________________________________________
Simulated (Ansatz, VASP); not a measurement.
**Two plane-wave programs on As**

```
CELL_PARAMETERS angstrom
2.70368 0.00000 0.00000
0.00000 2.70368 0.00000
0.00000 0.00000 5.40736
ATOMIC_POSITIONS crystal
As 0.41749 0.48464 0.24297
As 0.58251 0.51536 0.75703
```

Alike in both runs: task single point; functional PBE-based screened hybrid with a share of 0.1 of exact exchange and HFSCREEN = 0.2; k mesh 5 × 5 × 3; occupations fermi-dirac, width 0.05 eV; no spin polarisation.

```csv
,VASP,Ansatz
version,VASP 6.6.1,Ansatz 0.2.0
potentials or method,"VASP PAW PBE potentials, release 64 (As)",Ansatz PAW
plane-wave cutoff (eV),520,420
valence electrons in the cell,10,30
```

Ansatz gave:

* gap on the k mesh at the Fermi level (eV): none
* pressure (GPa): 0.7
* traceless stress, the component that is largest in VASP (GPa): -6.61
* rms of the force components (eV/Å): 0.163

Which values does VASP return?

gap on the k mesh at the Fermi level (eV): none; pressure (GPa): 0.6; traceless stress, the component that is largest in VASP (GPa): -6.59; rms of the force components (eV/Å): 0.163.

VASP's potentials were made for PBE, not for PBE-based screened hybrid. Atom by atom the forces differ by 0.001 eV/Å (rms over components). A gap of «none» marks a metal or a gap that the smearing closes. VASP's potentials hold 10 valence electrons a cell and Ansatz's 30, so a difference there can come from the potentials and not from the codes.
________________________________________

■ ASSIGNMENT: In the listing above, find the line with "pressure (GPa): 0.7" and the line with "gap on the k mesh at the Fermi level (eV): none;". Output those two lines and every line between them, exactly as written.

■ WRITTEN SOLUTION:
* pressure (GPa): 0.7
* traceless stress, the component that is largest in VASP (GPa): -6.61
* rms of the force components (eV/Å): 0.163

Which values does VASP return?

gap on the k mesh at the Fermi level (eV): none; pressure (GPa): 0.6; traceless stress, the component that is largest in VASP (GPa): -6.59; rms of the force components (eV/Å): 0.163.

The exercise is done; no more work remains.